▶ [RAW DATA]
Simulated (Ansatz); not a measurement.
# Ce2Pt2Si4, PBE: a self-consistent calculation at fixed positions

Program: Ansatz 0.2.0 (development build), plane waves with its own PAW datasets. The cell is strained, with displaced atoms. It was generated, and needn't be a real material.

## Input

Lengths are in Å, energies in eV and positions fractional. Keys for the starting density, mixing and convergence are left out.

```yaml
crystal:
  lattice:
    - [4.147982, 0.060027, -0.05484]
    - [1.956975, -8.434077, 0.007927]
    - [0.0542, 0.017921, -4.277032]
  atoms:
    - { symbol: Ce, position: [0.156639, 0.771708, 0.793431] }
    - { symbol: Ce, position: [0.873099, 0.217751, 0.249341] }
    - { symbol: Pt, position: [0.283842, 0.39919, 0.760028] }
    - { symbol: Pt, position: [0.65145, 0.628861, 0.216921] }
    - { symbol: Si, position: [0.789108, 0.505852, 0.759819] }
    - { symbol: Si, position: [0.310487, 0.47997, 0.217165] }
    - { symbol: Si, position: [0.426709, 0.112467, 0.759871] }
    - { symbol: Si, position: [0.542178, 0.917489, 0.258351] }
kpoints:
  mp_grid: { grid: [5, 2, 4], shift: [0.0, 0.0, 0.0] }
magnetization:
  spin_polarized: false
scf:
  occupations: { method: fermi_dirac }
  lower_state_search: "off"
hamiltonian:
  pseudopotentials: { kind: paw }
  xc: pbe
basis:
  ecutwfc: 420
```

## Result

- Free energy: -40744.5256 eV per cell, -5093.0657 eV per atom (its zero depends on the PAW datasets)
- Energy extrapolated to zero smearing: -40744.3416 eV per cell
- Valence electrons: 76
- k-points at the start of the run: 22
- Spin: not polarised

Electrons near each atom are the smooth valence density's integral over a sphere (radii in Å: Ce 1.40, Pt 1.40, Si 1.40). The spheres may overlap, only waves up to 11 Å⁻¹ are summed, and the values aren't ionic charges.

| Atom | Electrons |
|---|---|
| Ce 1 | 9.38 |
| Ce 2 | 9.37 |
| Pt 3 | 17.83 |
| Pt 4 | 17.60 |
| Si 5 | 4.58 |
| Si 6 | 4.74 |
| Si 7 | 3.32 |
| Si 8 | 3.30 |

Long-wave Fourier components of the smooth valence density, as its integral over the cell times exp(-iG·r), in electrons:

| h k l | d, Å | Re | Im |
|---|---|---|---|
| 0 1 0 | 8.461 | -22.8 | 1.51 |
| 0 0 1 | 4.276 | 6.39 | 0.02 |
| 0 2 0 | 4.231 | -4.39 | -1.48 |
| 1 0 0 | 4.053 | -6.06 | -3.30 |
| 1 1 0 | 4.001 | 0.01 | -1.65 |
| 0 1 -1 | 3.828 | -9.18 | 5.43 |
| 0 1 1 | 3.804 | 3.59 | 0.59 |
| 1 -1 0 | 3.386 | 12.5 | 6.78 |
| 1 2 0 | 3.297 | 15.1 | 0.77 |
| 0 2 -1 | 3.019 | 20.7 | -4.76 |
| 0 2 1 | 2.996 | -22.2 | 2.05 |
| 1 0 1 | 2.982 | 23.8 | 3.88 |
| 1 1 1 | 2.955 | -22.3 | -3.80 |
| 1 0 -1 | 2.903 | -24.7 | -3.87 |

▶ [BRIEF] From the records above, transcribe exactly the run of lines that opens with the line holding "-6.06 | -3.30 |" and closes with the line holding "-22.3 | -3.80 |", both included.

▶ [EXERCISE ANSWER]
| 1 0 0 | 4.053 | -6.06 | -3.30 |
| 1 1 0 | 4.001 | 0.01 | -1.65 |
| 0 1 -1 | 3.828 | -9.18 | 5.43 |
| 0 1 1 | 3.804 | 3.59 | 0.59 |
| 1 -1 0 | 3.386 | 12.5 | 6.78 |
| 1 2 0 | 3.297 | 15.1 | 0.77 |
| 0 2 -1 | 3.019 | 20.7 | -4.76 |
| 0 2 1 | 2.996 | -22.2 | 2.05 |
| 1 0 1 | 2.982 | 23.8 | 3.88 |
| 1 1 1 | 2.955 | -22.3 | -3.80 |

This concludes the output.